# # # # # # #

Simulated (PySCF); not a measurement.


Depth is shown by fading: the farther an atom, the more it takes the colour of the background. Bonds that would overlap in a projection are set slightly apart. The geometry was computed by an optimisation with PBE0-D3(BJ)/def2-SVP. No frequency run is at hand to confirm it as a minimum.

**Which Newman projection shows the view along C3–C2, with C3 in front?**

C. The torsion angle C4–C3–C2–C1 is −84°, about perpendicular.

# # # # # # #

-- Brief --
Your answer should contain every entry, transcribed exactly.

-- Task answer --
Simulated (PySCF); not a measurement.


Depth is shown by fading: the farther an atom, the more it takes the colour of the background. Bonds that would overlap in a projection are set slightly apart. The geometry was computed by an optimisation with PBE0-D3(BJ)/def2-SVP. No frequency run is at hand to confirm it as a minimum.

**Which Newman projection shows the view along C3–C2, with C3 in front?**

C. The torsion angle C4–C3–C2–C1 is −84°, about perpendicular.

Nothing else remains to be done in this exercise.